§ **Work item**
Only one stretch of the records below should be repeated. It starts with the line containing "Problem. Complete the table." and goes on through the line containing "- isotropic strain −0.81 %, energy", exactly as written.

§ **Provided information**
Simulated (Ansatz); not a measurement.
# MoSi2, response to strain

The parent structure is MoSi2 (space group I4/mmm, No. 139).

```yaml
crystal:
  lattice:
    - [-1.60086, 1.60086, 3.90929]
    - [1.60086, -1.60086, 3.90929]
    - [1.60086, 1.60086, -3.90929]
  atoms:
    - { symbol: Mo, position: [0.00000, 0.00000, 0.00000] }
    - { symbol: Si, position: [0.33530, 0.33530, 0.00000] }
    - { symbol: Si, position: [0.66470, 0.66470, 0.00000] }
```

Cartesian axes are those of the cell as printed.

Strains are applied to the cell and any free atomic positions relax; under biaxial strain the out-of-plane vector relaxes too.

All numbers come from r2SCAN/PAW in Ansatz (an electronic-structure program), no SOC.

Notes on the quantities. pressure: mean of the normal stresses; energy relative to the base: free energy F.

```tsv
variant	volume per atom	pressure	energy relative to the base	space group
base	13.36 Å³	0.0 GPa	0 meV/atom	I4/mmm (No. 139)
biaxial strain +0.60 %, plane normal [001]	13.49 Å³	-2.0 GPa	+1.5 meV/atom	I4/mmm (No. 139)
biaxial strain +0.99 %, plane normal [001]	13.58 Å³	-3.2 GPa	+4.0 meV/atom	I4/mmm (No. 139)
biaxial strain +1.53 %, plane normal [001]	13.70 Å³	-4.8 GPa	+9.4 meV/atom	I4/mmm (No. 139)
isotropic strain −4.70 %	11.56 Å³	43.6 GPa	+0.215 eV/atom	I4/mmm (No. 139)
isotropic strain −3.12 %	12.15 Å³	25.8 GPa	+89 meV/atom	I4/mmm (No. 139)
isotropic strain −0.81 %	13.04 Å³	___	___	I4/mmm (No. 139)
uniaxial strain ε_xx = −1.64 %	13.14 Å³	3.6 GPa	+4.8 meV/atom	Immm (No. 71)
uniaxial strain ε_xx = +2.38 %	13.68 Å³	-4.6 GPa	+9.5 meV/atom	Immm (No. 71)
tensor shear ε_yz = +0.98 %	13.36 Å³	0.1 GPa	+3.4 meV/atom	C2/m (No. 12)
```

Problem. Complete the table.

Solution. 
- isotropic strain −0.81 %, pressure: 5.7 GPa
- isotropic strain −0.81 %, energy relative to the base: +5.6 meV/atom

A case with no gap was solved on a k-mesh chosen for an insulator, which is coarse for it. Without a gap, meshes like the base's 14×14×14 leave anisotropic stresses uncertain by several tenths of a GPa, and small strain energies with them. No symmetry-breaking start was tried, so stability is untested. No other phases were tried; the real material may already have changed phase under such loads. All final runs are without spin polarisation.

§ **Response**
Problem. Complete the table.

Solution. 
- isotropic strain −0.81 %, pressure: 5.7 GPa
- isotropic strain −0.81 %, energy relative to the base: +5.6 meV/atom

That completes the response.